No record may be omitted; give all of them again exactly.

──────────────────────────────

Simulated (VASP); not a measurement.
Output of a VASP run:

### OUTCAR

──────────────────────────────

TASK RESPONSE ::
Simulated (VASP); not a measurement.
Output of a VASP run:

### OUTCAR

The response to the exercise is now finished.